Segment Start: DATA SHOWN

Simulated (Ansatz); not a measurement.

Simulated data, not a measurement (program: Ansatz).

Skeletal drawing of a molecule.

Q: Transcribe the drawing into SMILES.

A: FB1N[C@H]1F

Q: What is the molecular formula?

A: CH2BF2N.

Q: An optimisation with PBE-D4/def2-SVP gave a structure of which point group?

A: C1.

Segment End: DATA SHOWN

ACTION ITEM ->
Exactly the lines running from the top of the records to the line that contains "Q: An optimisation", inclusive, must be set down, and nothing more.

TASK OUTPUT ->
Simulated (Ansatz); not a measurement.

Simulated data, not a measurement (program: Ansatz).

Skeletal drawing of a molecule.

Q: Transcribe the drawing into SMILES.

A: FB1N[C@H]1F

Q: What is the molecular formula?

A: CH2BF2N.

Q: An optimisation with PBE-D4/def2-SVP gave a structure of which point group?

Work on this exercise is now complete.